## ACTION ITEM
Transcribe only the lines of the listing below from the one holding "Levels (all Ansatz, an" through the one holding "The electron mass (principal", inclusive, without any change.

___ DATASET ENTRIES ___

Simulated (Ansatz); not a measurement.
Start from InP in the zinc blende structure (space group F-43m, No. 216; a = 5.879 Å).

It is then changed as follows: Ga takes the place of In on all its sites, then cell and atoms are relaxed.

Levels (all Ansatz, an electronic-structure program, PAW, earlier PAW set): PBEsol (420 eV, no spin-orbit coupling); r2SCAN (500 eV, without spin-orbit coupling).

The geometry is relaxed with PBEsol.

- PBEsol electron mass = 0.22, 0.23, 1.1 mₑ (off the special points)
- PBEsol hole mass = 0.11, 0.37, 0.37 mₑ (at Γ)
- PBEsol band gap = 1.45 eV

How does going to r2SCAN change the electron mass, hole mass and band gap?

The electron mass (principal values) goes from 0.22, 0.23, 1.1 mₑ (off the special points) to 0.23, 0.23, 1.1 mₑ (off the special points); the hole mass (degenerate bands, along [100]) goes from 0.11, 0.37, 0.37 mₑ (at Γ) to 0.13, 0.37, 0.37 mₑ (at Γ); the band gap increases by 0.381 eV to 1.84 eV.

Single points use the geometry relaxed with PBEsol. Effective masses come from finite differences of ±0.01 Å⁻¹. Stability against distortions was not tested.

___

## ANSWER BOX
Levels (all Ansatz, an electronic-structure program, PAW, earlier PAW set): PBEsol (420 eV, no spin-orbit coupling); r2SCAN (500 eV, without spin-orbit coupling).

The geometry is relaxed with PBEsol.

- PBEsol electron mass = 0.22, 0.23, 1.1 mₑ (off the special points)
- PBEsol hole mass = 0.11, 0.37, 0.37 mₑ (at Γ)
- PBEsol band gap = 1.45 eV

How does going to r2SCAN change the electron mass, hole mass and band gap?

The electron mass (principal values) goes from 0.22, 0.23, 1.1 mₑ (off the special points) to 0.23, 0.23, 1.1 mₑ (off the special points); the hole mass (degenerate bands, along [100]) goes from 0.11, 0.37, 0.37 mₑ (at Γ) to 0.13, 0.37, 0.37 mₑ (at Γ); the band gap increases by 0.381 eV to 1.84 eV.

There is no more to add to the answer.